Dataset excerpts
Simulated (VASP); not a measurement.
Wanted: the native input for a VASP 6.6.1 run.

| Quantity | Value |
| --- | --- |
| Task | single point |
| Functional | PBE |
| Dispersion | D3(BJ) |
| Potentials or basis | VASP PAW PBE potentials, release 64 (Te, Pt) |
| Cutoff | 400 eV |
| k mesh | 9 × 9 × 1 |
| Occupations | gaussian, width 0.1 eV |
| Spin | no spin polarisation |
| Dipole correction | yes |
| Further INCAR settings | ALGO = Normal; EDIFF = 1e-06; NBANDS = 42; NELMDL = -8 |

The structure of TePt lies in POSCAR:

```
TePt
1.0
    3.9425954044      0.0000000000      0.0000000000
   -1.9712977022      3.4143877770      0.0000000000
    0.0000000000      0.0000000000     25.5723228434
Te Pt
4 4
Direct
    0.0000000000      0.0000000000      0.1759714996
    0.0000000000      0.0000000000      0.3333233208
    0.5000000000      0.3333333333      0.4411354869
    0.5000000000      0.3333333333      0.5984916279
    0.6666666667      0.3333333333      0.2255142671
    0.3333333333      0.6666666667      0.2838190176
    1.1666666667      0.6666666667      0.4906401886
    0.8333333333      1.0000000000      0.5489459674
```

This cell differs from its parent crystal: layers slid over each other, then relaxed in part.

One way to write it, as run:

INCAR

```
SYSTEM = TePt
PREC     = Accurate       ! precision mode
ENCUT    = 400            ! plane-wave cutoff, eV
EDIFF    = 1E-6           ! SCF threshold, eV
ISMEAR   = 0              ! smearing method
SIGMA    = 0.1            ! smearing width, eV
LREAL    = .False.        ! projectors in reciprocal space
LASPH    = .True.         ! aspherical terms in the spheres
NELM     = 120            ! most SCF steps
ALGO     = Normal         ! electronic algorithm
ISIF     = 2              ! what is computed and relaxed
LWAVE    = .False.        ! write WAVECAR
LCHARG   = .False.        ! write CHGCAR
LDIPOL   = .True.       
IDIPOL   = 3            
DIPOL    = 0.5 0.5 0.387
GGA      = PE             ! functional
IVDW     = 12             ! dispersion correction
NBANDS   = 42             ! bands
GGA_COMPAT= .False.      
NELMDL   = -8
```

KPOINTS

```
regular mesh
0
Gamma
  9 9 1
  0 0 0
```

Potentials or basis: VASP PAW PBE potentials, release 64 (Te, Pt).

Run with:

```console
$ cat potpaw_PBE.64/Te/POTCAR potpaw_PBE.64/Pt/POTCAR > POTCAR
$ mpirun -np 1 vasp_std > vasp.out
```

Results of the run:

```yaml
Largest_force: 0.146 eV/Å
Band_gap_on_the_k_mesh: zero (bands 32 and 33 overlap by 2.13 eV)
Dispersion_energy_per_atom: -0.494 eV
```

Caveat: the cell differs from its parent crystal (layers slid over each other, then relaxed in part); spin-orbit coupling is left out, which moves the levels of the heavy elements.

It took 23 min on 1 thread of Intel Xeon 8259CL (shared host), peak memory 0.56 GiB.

Exercise
Nothing but the lines from the first line of the data through the line with "mesh | 9 × 9 × 1 |" should be returned, exactly as they appear, both ends included.

Reply
Simulated (VASP); not a measurement.
Wanted: the native input for a VASP 6.6.1 run.

| Quantity | Value |
| --- | --- |
| Task | single point |
| Functional | PBE |
| Dispersion | D3(BJ) |
| Potentials or basis | VASP PAW PBE potentials, release 64 (Te, Pt) |
| Cutoff | 400 eV |
| k mesh | 9 × 9 × 1 |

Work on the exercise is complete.